Provided records:
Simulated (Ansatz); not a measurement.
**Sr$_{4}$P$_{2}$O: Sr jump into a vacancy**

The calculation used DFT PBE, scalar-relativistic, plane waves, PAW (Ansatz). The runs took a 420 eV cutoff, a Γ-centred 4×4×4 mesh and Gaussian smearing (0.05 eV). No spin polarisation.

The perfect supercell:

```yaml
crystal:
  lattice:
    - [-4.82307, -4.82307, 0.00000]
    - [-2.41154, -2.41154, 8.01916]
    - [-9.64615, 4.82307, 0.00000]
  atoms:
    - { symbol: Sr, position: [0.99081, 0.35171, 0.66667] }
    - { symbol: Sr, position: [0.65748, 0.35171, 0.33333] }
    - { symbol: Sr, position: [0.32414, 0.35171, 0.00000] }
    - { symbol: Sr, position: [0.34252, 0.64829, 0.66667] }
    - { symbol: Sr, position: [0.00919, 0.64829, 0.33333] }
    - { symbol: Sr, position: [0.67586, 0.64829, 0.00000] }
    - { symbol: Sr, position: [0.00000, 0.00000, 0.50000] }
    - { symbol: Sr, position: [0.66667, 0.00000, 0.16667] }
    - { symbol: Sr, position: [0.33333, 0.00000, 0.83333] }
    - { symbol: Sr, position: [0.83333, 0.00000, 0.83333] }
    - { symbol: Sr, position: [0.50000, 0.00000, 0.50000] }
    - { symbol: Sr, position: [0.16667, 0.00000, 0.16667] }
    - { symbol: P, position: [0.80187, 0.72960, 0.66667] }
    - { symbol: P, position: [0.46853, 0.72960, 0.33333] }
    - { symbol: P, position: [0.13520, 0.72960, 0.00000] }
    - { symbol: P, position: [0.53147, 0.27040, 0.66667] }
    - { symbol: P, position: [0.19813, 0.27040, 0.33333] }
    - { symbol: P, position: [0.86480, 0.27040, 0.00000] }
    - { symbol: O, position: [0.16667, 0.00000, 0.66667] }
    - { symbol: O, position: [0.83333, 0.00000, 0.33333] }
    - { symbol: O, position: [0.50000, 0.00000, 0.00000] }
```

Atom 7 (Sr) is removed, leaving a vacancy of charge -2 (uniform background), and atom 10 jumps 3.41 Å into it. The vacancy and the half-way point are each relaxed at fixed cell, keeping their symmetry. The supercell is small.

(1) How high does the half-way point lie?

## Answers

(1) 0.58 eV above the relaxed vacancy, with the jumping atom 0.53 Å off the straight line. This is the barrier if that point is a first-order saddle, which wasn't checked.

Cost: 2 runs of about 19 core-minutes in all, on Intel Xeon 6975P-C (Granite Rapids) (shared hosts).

Requirement: Return, word for word, the lines of the data above from the line with "(1) How high does the half-way point lie?" through the line with "(1) 0.58 eV", inclusive.

Task response:
(1) How high does the half-way point lie?

## Answers

(1) 0.58 eV above the relaxed vacancy, with the jumping atom 0.53 Å off the straight line. This is the barrier if that point is a first-order saddle, which wasn't checked.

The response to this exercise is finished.